[ACTIVITY] Write out exactly the lines from the start of the entries through the one that contains "Attenuation lengths: 1.97", including both.

[SOURCE DATA]
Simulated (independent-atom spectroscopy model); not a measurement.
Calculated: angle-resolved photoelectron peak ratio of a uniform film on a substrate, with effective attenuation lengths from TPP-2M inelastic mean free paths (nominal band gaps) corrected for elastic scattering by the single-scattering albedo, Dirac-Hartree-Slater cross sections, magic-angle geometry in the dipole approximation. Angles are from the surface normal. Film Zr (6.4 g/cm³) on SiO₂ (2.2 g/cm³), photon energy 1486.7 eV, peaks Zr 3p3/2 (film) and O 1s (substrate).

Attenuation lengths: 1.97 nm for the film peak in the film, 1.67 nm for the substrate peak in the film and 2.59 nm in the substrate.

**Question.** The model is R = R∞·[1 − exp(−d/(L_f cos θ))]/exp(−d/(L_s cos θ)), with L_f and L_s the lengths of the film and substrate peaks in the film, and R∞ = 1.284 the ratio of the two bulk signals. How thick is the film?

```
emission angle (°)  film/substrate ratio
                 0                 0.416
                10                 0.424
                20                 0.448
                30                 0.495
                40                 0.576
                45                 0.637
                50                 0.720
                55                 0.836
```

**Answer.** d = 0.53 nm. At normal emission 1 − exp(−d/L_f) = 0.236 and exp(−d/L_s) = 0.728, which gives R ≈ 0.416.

[RESPONSE AREA]
Simulated (independent-atom spectroscopy model); not a measurement.
Calculated: angle-resolved photoelectron peak ratio of a uniform film on a substrate, with effective attenuation lengths from TPP-2M inelastic mean free paths (nominal band gaps) corrected for elastic scattering by the single-scattering albedo, Dirac-Hartree-Slater cross sections, magic-angle geometry in the dipole approximation. Angles are from the surface normal. Film Zr (6.4 g/cm³) on SiO₂ (2.2 g/cm³), photon energy 1486.7 eV, peaks Zr 3p3/2 (film) and O 1s (substrate).

Attenuation lengths: 1.97 nm for the film peak in the film, 1.67 nm for the substrate peak in the film and 2.59 nm in the substrate.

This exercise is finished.